BRIEF »
Only the lines from the beginning of the data below through the line that contains "POTCAR, in this" should be repeated, exactly as written.

DATA SHOWN »
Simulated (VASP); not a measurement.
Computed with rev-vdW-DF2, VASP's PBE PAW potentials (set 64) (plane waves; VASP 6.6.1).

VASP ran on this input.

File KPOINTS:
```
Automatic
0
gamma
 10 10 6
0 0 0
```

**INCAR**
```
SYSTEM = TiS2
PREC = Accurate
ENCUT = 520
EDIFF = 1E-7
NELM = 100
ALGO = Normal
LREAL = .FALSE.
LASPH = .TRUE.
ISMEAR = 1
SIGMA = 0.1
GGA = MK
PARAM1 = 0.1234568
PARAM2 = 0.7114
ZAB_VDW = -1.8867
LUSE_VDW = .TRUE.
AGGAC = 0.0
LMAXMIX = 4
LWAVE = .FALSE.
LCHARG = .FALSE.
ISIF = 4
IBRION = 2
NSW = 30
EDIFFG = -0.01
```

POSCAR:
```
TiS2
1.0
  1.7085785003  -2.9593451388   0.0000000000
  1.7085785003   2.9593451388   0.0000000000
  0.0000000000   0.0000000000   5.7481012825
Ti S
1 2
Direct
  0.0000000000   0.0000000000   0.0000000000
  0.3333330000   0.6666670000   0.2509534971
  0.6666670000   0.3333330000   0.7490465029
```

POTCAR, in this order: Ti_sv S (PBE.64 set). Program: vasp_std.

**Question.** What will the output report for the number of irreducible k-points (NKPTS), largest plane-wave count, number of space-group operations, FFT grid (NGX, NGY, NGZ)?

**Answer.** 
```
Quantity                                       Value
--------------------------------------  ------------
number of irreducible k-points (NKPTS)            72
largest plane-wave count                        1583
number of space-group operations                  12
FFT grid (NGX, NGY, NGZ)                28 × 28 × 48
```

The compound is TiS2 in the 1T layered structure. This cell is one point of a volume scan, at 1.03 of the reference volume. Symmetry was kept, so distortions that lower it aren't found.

ANSWER AREA »
Simulated (VASP); not a measurement.
Computed with rev-vdW-DF2, VASP's PBE PAW potentials (set 64) (plane waves; VASP 6.6.1).

VASP ran on this input.

File KPOINTS:
```
Automatic
0
gamma
 10 10 6
0 0 0
```

**INCAR**
```
SYSTEM = TiS2
PREC = Accurate
ENCUT = 520
EDIFF = 1E-7
NELM = 100
ALGO = Normal
LREAL = .FALSE.
LASPH = .TRUE.
ISMEAR = 1
SIGMA = 0.1
GGA = MK
PARAM1 = 0.1234568
PARAM2 = 0.7114
ZAB_VDW = -1.8867
LUSE_VDW = .TRUE.
AGGAC = 0.0
LMAXMIX = 4
LWAVE = .FALSE.
LCHARG = .FALSE.
ISIF = 4
IBRION = 2
NSW = 30
EDIFFG = -0.01
```

POSCAR:
```
TiS2
1.0
  1.7085785003  -2.9593451388   0.0000000000
  1.7085785003   2.9593451388   0.0000000000
  0.0000000000   0.0000000000   5.7481012825
Ti S
1 2
Direct
  0.0000000000   0.0000000000   0.0000000000
  0.3333330000   0.6666670000   0.2509534971
  0.6666670000   0.3333330000   0.7490465029
```

POTCAR, in this order: Ti_sv S (PBE.64 set). Program: vasp_std.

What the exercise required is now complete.